[Source material Boundary: Start]

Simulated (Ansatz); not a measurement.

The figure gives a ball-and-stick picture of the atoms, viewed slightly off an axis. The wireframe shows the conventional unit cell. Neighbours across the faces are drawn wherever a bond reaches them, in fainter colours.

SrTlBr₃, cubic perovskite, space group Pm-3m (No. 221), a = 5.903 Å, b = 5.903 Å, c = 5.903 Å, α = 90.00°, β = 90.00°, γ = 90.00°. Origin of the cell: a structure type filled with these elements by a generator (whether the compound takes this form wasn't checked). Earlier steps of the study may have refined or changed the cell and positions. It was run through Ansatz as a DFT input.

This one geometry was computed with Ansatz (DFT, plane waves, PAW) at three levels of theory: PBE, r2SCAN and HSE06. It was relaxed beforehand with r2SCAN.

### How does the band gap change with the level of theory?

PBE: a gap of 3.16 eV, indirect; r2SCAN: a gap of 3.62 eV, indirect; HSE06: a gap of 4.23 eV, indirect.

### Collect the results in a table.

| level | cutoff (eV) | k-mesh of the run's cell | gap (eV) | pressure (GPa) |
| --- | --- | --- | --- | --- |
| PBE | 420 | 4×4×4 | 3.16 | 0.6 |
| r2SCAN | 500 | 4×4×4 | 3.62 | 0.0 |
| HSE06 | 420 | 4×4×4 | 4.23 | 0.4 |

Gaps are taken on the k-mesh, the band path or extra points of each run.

[Source material Boundary: End]

* Exercise: Quote, with nothing altered, all lines from the start of the entries to the line that carries "The figure gives", inclusive.

* Task solution:
Simulated (Ansatz); not a measurement.

The figure gives a ball-and-stick picture of the atoms, viewed slightly off an axis. The wireframe shows the conventional unit cell. Neighbours across the faces are drawn wherever a bond reaches them, in fainter colours.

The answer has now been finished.